■ **REQUIRED ACTION**: Print nothing but the lines below starting at the line that holds "Can the final energy be trusted as converged?" and ending at the line that holds "The run converged.", including both, each exactly as written.

■ **DATASET ENTRIES**:
:::

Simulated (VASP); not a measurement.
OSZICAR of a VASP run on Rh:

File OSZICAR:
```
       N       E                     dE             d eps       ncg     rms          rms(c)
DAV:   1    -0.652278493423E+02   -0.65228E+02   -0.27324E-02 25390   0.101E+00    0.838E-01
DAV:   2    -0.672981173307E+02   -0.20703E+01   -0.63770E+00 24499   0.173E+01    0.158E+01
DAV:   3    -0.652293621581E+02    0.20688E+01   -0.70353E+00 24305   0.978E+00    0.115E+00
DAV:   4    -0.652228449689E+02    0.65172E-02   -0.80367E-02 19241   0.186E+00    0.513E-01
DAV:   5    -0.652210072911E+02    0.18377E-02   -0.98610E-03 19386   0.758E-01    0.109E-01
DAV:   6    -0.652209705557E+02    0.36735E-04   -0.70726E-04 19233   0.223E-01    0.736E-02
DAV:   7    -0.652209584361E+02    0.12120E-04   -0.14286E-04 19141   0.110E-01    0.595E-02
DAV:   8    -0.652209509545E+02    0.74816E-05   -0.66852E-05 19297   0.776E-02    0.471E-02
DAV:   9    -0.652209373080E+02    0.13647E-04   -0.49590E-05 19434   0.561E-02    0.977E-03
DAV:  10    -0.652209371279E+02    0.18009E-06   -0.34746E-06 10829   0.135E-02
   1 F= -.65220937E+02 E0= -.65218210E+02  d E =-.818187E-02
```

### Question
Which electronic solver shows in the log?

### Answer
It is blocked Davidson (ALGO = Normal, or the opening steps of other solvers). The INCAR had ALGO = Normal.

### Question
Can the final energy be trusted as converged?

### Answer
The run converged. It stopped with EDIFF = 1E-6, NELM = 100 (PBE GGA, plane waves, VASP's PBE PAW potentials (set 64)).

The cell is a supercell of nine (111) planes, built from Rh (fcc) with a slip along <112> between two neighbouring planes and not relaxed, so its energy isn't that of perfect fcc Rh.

:::

■ **PROBLEM SOLUTION**:
Can the final energy be trusted as converged?

### Answer
The run converged. It stopped with EDIFF = 1E-6, NELM = 100 (PBE GGA, plane waves, VASP's PBE PAW potentials (set 64)).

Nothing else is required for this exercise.